[[ DATA TO EXAMINE, beginning ]]
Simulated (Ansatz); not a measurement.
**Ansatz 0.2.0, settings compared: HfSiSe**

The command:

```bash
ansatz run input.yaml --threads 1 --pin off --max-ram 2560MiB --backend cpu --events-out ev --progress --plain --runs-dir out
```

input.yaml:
[[ DATA TO EXAMINE, end ]]

* _EXERCISE_: Give the material again in full, exactly as it appears above.

* _EXERCISE SOLUTION_:
Simulated (Ansatz); not a measurement.
**Ansatz 0.2.0, settings compared: HfSiSe**

The command:

```bash
ansatz run input.yaml --threads 1 --pin off --max-ram 2560MiB --backend cpu --events-out ev --progress --plain --runs-dir out
```

input.yaml:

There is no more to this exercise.